Required action: Output the opening lines of the records exactly. End with the line that contains "Ansatz 0.2.0; DFT".

Information shown:
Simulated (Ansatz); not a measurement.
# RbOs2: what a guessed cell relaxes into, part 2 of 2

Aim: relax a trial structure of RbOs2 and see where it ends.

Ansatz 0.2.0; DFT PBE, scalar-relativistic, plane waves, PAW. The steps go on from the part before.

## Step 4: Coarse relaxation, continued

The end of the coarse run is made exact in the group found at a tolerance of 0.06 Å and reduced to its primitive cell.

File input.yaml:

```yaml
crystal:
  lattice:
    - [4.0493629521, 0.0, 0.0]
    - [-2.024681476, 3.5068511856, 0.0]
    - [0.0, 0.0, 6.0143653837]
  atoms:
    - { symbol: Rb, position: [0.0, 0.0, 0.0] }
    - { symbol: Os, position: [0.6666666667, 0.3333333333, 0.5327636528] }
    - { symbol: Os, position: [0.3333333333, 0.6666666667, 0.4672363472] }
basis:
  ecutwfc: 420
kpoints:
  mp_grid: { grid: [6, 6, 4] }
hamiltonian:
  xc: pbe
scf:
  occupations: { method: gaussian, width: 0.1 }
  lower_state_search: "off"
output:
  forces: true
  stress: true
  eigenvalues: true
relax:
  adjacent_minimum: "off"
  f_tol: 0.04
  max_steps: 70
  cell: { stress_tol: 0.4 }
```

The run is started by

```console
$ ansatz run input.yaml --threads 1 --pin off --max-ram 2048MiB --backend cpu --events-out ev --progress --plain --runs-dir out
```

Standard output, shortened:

Task output:
Simulated (Ansatz); not a measurement.
# RbOs2: what a guessed cell relaxes into, part 2 of 2

Aim: relax a trial structure of RbOs2 and see where it ends.

Ansatz 0.2.0; DFT PBE, scalar-relativistic, plane waves, PAW. The steps go on from the part before.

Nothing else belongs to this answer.